------ Provided data

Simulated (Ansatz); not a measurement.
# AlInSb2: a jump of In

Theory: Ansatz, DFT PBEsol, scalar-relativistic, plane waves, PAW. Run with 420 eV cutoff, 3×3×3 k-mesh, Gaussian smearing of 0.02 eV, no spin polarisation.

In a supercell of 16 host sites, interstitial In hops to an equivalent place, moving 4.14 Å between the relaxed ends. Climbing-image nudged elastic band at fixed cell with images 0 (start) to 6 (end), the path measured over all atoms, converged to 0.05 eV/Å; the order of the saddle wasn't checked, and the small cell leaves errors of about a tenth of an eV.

------------

*Assignment*
Each entry, exactly as written, should be set down once more.

*Answer space*
Simulated (Ansatz); not a measurement.
# AlInSb2: a jump of In

Theory: Ansatz, DFT PBEsol, scalar-relativistic, plane waves, PAW. Run with 420 eV cutoff, 3×3×3 k-mesh, Gaussian smearing of 0.02 eV, no spin polarisation.

In a supercell of 16 host sites, interstitial In hops to an equivalent place, moving 4.14 Å between the relaxed ends. Climbing-image nudged elastic band at fixed cell with images 0 (start) to 6 (end), the path measured over all atoms, converged to 0.05 eV/Å; the order of the saddle wasn't checked, and the small cell leaves errors of about a tenth of an eV.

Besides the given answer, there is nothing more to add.